*Action item:*
Start to finish, copy the data exactly.

[Opening Supplied material section]

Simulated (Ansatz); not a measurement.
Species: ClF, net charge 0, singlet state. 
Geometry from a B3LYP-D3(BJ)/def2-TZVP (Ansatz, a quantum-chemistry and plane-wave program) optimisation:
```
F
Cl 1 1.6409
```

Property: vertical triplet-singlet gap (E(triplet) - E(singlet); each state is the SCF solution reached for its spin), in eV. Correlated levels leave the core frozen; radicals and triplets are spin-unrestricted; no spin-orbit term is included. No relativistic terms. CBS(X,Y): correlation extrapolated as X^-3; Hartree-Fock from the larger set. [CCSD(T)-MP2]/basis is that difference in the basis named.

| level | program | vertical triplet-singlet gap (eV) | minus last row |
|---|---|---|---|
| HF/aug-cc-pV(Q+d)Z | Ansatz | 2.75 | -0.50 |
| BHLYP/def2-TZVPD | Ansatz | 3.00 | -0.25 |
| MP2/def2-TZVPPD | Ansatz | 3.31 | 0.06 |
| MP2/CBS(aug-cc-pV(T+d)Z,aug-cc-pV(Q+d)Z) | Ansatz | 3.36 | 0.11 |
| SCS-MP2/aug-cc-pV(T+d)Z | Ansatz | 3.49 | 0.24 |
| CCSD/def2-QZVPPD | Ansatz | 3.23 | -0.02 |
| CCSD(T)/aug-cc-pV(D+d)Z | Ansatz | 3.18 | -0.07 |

[Closing Supplied material section]

*Expected answer:*
Simulated (Ansatz); not a measurement.
Species: ClF, net charge 0, singlet state. 
Geometry from a B3LYP-D3(BJ)/def2-TZVP (Ansatz, a quantum-chemistry and plane-wave program) optimisation:
```
F
Cl 1 1.6409
```

Property: vertical triplet-singlet gap (E(triplet) - E(singlet); each state is the SCF solution reached for its spin), in eV. Correlated levels leave the core frozen; radicals and triplets are spin-unrestricted; no spin-orbit term is included. No relativistic terms. CBS(X,Y): correlation extrapolated as X^-3; Hartree-Fock from the larger set. [CCSD(T)-MP2]/basis is that difference in the basis named.

| level | program | vertical triplet-singlet gap (eV) | minus last row |
|---|---|---|---|
| HF/aug-cc-pV(Q+d)Z | Ansatz | 2.75 | -0.50 |
| BHLYP/def2-TZVPD | Ansatz | 3.00 | -0.25 |
| MP2/def2-TZVPPD | Ansatz | 3.31 | 0.06 |
| MP2/CBS(aug-cc-pV(T+d)Z,aug-cc-pV(Q+d)Z) | Ansatz | 3.36 | 0.11 |
| SCS-MP2/aug-cc-pV(T+d)Z | Ansatz | 3.49 | 0.24 |
| CCSD/def2-QZVPPD | Ansatz | 3.23 | -0.02 |
| CCSD(T)/aug-cc-pV(D+d)Z | Ansatz | 3.18 | -0.07 |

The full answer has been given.